* Activity: Give back the lines of the records exactly, starting at the first and ending at the one with "Reference runs on MnRu: the cell as given.".

━━━

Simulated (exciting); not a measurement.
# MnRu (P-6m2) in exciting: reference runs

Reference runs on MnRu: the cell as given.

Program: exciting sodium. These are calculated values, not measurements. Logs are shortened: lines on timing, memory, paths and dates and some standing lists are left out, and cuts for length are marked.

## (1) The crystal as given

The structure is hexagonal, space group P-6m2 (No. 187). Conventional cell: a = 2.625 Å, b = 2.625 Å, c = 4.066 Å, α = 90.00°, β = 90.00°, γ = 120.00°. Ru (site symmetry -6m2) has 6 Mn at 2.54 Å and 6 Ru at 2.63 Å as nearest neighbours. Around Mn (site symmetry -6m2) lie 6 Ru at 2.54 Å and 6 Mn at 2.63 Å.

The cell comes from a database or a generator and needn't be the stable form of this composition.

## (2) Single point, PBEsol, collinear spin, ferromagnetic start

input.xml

━━━

* Written reply:
Simulated (exciting); not a measurement.
# MnRu (P-6m2) in exciting: reference runs

Reference runs on MnRu: the cell as given.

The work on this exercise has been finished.